►

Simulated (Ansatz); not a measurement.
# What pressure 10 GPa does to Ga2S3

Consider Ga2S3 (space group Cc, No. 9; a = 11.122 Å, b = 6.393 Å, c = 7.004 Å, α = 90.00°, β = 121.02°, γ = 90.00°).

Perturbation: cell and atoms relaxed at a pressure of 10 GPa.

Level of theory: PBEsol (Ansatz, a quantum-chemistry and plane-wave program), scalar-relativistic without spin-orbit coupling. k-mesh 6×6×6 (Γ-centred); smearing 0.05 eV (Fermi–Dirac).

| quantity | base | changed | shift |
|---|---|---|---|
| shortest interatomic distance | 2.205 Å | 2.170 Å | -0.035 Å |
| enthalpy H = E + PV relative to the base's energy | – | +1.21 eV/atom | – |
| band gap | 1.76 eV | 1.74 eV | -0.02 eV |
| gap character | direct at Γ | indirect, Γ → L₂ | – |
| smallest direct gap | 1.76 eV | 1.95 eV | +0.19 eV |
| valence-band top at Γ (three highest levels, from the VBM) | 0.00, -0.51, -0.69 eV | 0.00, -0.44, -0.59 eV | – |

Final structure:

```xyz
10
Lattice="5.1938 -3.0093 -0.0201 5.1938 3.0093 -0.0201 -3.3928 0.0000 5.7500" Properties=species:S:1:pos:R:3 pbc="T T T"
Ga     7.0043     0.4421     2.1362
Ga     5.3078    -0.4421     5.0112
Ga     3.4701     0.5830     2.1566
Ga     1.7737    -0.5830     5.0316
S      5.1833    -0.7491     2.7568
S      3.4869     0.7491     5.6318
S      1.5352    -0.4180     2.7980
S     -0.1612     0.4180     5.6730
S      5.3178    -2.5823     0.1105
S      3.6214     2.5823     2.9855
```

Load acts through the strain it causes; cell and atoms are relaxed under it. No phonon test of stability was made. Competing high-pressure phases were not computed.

◄

Begin with the line that has "Perturbation: cell and" in the listing above and end after the line that has "Å | -0.035 Å |"; output those lines exactly.

RESPONSE –
Perturbation: cell and atoms relaxed at a pressure of 10 GPa.

Level of theory: PBEsol (Ansatz, a quantum-chemistry and plane-wave program), scalar-relativistic without spin-orbit coupling. k-mesh 6×6×6 (Γ-centred); smearing 0.05 eV (Fermi–Dirac).

| quantity | base | changed | shift |
|---|---|---|---|
| shortest interatomic distance | 2.205 Å | 2.170 Å | -0.035 Å |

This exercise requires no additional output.